Work instruction:
Word for word, restate the lines from the start of the data below through the line containing "Geometry relaxation of".

Extracted information:
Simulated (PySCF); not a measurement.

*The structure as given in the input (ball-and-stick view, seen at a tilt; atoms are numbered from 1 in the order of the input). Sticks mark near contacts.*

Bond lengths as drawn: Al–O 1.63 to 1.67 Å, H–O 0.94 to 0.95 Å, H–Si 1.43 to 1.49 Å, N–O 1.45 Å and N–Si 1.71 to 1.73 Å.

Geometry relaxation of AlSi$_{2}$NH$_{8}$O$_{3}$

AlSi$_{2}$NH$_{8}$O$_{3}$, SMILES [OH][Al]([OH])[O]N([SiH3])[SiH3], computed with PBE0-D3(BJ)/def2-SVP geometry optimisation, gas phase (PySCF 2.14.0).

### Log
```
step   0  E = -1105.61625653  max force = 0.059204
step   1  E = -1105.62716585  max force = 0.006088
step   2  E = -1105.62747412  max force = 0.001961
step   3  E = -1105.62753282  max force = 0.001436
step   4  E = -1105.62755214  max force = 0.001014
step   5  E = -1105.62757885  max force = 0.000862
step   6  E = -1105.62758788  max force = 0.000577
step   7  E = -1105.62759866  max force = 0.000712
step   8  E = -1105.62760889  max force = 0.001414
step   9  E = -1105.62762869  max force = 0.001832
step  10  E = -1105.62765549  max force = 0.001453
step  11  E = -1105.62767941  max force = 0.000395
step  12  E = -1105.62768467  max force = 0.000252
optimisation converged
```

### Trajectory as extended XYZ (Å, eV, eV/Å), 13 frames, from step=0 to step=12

Your solution:
Simulated (PySCF); not a measurement.

*The structure as given in the input (ball-and-stick view, seen at a tilt; atoms are numbered from 1 in the order of the input). Sticks mark near contacts.*

Bond lengths as drawn: Al–O 1.63 to 1.67 Å, H–O 0.94 to 0.95 Å, H–Si 1.43 to 1.49 Å, N–O 1.45 Å and N–Si 1.71 to 1.73 Å.

Geometry relaxation of AlSi$_{2}$NH$_{8}$O$_{3}$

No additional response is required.